Set down the lines of the data exactly, starting at the first and stopping after the line containing "Question: Estimate the largest force.".

- **Raw data**:
• • • • • • •
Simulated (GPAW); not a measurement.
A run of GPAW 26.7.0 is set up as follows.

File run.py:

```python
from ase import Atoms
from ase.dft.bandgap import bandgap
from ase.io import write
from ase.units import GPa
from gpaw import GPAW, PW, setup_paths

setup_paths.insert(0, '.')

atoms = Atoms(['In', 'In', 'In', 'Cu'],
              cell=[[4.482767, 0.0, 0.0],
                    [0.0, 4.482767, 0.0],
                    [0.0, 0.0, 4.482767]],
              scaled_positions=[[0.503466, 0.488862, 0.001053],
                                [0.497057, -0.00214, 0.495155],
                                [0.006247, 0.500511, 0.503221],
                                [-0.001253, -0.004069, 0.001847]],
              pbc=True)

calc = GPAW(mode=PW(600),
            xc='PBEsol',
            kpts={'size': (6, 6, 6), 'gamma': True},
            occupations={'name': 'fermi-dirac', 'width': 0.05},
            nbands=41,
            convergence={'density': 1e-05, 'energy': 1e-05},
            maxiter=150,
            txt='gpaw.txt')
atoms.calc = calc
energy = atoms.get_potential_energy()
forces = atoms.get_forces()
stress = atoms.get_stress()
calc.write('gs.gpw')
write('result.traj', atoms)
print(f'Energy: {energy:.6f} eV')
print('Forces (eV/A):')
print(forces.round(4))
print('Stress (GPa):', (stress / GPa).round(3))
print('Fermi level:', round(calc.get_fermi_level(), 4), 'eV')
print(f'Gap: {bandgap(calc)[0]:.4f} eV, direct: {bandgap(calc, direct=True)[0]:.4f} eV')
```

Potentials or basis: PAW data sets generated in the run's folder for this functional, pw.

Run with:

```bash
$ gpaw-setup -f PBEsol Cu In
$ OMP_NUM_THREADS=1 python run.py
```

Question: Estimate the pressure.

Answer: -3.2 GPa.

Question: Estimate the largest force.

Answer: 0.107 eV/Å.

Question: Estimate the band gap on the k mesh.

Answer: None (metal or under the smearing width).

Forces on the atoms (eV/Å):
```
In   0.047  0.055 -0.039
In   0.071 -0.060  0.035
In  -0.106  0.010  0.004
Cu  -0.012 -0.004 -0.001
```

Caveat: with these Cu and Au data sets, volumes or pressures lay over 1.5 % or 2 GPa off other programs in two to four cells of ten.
• • • • • • •

- **Expected answer**:
Simulated (GPAW); not a measurement.
A run of GPAW 26.7.0 is set up as follows.

File run.py:

```python
from ase import Atoms
from ase.dft.bandgap import bandgap
from ase.io import write
from ase.units import GPa
from gpaw import GPAW, PW, setup_paths

setup_paths.insert(0, '.')

atoms = Atoms(['In', 'In', 'In', 'Cu'],
              cell=[[4.482767, 0.0, 0.0],
                    [0.0, 4.482767, 0.0],
                    [0.0, 0.0, 4.482767]],
              scaled_positions=[[0.503466, 0.488862, 0.001053],
                                [0.497057, -0.00214, 0.495155],
                                [0.006247, 0.500511, 0.503221],
                                [-0.001253, -0.004069, 0.001847]],
              pbc=True)

calc = GPAW(mode=PW(600),
            xc='PBEsol',
            kpts={'size': (6, 6, 6), 'gamma': True},
            occupations={'name': 'fermi-dirac', 'width': 0.05},
            nbands=41,
            convergence={'density': 1e-05, 'energy': 1e-05},
            maxiter=150,
            txt='gpaw.txt')
atoms.calc = calc
energy = atoms.get_potential_energy()
forces = atoms.get_forces()
stress = atoms.get_stress()
calc.write('gs.gpw')
write('result.traj', atoms)
print(f'Energy: {energy:.6f} eV')
print('Forces (eV/A):')
print(forces.round(4))
print('Stress (GPa):', (stress / GPa).round(3))
print('Fermi level:', round(calc.get_fermi_level(), 4), 'eV')
print(f'Gap: {bandgap(calc)[0]:.4f} eV, direct: {bandgap(calc, direct=True)[0]:.4f} eV')
```

Potentials or basis: PAW data sets generated in the run's folder for this functional, pw.

Run with:

```bash
$ gpaw-setup -f PBEsol Cu In
$ OMP_NUM_THREADS=1 python run.py
```

Question: Estimate the pressure.

Answer: -3.2 GPa.

Question: Estimate the largest force.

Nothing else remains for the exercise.